Data listing
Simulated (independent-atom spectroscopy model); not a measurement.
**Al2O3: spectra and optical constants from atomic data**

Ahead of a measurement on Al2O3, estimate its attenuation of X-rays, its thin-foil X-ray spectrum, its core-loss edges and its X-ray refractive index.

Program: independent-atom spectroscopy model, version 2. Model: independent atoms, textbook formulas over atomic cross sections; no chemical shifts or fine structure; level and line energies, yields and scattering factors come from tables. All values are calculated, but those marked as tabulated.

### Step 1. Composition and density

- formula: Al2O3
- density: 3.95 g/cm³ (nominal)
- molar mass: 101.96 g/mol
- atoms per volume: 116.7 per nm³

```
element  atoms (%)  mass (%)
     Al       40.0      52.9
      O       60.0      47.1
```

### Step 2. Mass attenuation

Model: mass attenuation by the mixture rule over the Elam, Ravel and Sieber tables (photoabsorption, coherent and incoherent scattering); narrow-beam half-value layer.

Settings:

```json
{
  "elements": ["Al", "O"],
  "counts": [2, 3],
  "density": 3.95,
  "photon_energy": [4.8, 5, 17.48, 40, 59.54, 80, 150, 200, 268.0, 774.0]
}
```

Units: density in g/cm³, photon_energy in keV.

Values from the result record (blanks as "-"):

Assigned task
The whole listing should be restated word for word.

Task result
Simulated (independent-atom spectroscopy model); not a measurement.
**Al2O3: spectra and optical constants from atomic data**

Ahead of a measurement on Al2O3, estimate its attenuation of X-rays, its thin-foil X-ray spectrum, its core-loss edges and its X-ray refractive index.

Program: independent-atom spectroscopy model, version 2. Model: independent atoms, textbook formulas over atomic cross sections; no chemical shifts or fine structure; level and line energies, yields and scattering factors come from tables. All values are calculated, but those marked as tabulated.

### Step 1. Composition and density

- formula: Al2O3
- density: 3.95 g/cm³ (nominal)
- molar mass: 101.96 g/mol
- atoms per volume: 116.7 per nm³

```
element  atoms (%)  mass (%)
     Al       40.0      52.9
      O       60.0      47.1
```

### Step 2. Mass attenuation

Model: mass attenuation by the mixture rule over the Elam, Ravel and Sieber tables (photoabsorption, coherent and incoherent scattering); narrow-beam half-value layer.

Settings:

```json
{
  "elements": ["Al", "O"],
  "counts": [2, 3],
  "density": 3.95,
  "photon_energy": [4.8, 5, 17.48, 40, 59.54, 80, 150, 200, 268.0, 774.0]
}
```

Units: density in g/cm³, photon_energy in keV.

Values from the result record (blanks as "-"):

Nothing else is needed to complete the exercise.